▶ **Required action**
From the line below that contains "Potentials or basis: VASP PAW PBE potentials, release 64 (Al)." to the line that contains "Task: How long", repeat every line exactly, both ends included, and nothing else.

══ Extracted records ══

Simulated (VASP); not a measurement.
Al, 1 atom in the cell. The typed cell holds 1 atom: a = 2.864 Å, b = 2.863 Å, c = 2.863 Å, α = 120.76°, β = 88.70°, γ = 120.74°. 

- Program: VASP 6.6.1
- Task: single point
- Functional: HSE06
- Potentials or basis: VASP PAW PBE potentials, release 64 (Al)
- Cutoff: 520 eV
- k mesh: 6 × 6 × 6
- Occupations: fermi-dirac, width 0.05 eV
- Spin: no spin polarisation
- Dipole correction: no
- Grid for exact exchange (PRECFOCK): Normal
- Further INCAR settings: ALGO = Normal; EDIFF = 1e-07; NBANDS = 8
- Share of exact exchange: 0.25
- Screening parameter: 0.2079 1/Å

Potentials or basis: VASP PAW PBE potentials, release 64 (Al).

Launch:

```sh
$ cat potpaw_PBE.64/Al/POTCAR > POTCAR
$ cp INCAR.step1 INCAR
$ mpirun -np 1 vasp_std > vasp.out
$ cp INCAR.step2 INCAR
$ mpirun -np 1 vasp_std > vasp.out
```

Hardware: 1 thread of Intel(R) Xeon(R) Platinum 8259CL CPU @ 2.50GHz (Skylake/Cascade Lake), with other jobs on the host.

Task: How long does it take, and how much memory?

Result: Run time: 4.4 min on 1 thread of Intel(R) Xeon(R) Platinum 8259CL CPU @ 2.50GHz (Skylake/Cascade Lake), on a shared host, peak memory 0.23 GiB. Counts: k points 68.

═══

▶ **Problem solution**
Potentials or basis: VASP PAW PBE potentials, release 64 (Al).

Launch:

```sh
$ cat potpaw_PBE.64/Al/POTCAR > POTCAR
$ cp INCAR.step1 INCAR
$ mpirun -np 1 vasp_std > vasp.out
$ cp INCAR.step2 INCAR
$ mpirun -np 1 vasp_std > vasp.out
```

Hardware: 1 thread of Intel(R) Xeon(R) Platinum 8259CL CPU @ 2.50GHz (Skylake/Cascade Lake), with other jobs on the host.

Task: How long does it take, and how much memory?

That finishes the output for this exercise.